**INPUT DATA**
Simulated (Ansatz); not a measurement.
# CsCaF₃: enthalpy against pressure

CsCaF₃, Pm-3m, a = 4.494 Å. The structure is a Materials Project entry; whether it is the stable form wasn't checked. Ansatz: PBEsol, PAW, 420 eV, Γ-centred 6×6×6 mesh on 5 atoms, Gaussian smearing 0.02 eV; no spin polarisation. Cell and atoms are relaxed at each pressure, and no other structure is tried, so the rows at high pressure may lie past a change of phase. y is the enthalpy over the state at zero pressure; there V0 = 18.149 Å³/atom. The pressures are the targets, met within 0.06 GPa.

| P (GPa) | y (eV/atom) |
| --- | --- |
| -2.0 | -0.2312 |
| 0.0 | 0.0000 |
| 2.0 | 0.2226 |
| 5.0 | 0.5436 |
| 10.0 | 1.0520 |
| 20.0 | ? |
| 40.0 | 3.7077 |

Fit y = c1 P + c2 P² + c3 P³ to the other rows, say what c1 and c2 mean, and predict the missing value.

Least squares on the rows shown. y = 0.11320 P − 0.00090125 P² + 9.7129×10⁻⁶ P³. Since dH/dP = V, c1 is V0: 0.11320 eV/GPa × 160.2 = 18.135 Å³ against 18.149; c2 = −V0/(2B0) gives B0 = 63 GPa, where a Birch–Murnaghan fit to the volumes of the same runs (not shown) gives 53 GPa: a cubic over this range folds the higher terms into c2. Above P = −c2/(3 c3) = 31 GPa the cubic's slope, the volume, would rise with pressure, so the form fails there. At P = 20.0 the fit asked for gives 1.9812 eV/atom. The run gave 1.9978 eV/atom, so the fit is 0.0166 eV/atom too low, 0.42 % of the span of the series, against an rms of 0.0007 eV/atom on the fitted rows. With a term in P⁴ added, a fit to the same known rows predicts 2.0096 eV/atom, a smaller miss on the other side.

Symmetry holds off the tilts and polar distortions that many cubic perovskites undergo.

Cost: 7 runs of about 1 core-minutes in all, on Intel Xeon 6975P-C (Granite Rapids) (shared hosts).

**WORK ITEM**
Look through the entries above and quote exactly the lines from the line with "40.0 | 3.7077 |" to the line with "Fit y = c1 P", counting both of those lines.

**EXERCISE RESPONSE**
| 40.0 | 3.7077 |

Fit y = c1 P + c2 P² + c3 P³ to the other rows, say what c1 and c2 mean, and predict the missing value.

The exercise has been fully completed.